→ **BRIEF**
Below are some records. Print all of them exactly as they appear.

== == ==

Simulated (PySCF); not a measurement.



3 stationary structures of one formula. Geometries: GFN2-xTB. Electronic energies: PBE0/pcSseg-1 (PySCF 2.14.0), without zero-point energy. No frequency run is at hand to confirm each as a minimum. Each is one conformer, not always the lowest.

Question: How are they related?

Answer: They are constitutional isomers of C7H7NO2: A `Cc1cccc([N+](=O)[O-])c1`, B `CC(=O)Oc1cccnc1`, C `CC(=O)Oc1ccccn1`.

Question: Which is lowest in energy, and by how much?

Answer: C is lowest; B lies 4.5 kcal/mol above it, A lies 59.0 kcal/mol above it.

== == ==

→ **TASK ANSWER**
Simulated (PySCF); not a measurement.



3 stationary structures of one formula. Geometries: GFN2-xTB. Electronic energies: PBE0/pcSseg-1 (PySCF 2.14.0), without zero-point energy. No frequency run is at hand to confirm each as a minimum. Each is one conformer, not always the lowest.

Question: How are they related?

Answer: They are constitutional isomers of C7H7NO2: A `Cc1cccc([N+](=O)[O-])c1`, B `CC(=O)Oc1cccnc1`, C `CC(=O)Oc1ccccn1`.

Question: Which is lowest in energy, and by how much?

Answer: C is lowest; B lies 4.5 kcal/mol above it, A lies 59.0 kcal/mol above it.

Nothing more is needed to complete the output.